Work order: Write out the lines from the top of the material through the line with "These are r2SCAN", exactly and with nothing added.

Data records:
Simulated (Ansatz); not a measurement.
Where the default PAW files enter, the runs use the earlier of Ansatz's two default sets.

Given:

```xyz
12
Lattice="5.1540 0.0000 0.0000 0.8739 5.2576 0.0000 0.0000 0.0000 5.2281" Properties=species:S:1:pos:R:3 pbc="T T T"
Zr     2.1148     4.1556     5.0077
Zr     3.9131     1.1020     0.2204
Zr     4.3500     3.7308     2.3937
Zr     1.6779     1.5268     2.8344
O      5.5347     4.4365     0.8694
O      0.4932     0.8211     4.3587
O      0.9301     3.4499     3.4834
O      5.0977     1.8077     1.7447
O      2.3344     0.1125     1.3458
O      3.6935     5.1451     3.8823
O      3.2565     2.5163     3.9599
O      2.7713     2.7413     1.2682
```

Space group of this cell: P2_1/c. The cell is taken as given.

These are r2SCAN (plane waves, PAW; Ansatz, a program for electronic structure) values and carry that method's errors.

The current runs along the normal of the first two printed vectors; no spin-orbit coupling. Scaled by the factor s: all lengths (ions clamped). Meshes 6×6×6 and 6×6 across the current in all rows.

Your response:
Simulated (Ansatz); not a measurement.
Where the default PAW files enter, the runs use the earlier of Ansatz's two default sets.

Given:

```xyz
12
Lattice="5.1540 0.0000 0.0000 0.8739 5.2576 0.0000 0.0000 0.0000 5.2281" Properties=species:S:1:pos:R:3 pbc="T T T"
Zr     2.1148     4.1556     5.0077
Zr     3.9131     1.1020     0.2204
Zr     4.3500     3.7308     2.3937
Zr     1.6779     1.5268     2.8344
O      5.5347     4.4365     0.8694
O      0.4932     0.8211     4.3587
O      0.9301     3.4499     3.4834
O      5.0977     1.8077     1.7447
O      2.3344     0.1125     1.3458
O      3.6935     5.1451     3.8823
O      3.2565     2.5163     3.9599
O      2.7713     2.7413     1.2682
```

Space group of this cell: P2_1/c. The cell is taken as given.

These are r2SCAN (plane waves, PAW; Ansatz, a program for electronic structure) values and carry that method's errors.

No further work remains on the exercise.